▶ **Activity**:
An exact reprint of all the records is the expected answer.

···

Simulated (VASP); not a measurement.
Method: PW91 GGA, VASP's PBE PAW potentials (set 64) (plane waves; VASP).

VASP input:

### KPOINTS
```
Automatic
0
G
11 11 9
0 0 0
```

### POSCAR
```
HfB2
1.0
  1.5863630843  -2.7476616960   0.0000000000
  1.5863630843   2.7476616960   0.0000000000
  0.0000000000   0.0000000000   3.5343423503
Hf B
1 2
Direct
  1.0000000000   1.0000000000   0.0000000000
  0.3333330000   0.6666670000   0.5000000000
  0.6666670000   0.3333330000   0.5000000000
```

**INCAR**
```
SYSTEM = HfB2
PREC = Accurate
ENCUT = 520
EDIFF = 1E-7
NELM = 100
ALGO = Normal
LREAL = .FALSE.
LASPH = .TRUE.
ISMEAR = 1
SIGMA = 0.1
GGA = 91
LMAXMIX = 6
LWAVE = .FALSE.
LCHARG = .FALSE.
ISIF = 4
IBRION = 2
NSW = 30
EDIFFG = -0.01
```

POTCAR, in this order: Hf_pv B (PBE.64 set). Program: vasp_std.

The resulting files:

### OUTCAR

···

▶ **Task result**:
Simulated (VASP); not a measurement.
Method: PW91 GGA, VASP's PBE PAW potentials (set 64) (plane waves; VASP).

VASP input:

### KPOINTS
```
Automatic
0
G
11 11 9
0 0 0
```

### POSCAR
```
HfB2
1.0
  1.5863630843  -2.7476616960   0.0000000000
  1.5863630843   2.7476616960   0.0000000000
  0.0000000000   0.0000000000   3.5343423503
Hf B
1 2
Direct
  1.0000000000   1.0000000000   0.0000000000
  0.3333330000   0.6666670000   0.5000000000
  0.6666670000   0.3333330000   0.5000000000
```

**INCAR**
```
SYSTEM = HfB2
PREC = Accurate
ENCUT = 520
EDIFF = 1E-7
NELM = 100
ALGO = Normal
LREAL = .FALSE.
LASPH = .TRUE.
ISMEAR = 1
SIGMA = 0.1
GGA = 91
LMAXMIX = 6
LWAVE = .FALSE.
LCHARG = .FALSE.
ISIF = 4
IBRION = 2
NSW = 30
EDIFFG = -0.01
```

POTCAR, in this order: Hf_pv B (PBE.64 set). Program: vasp_std.

The resulting files:

### OUTCAR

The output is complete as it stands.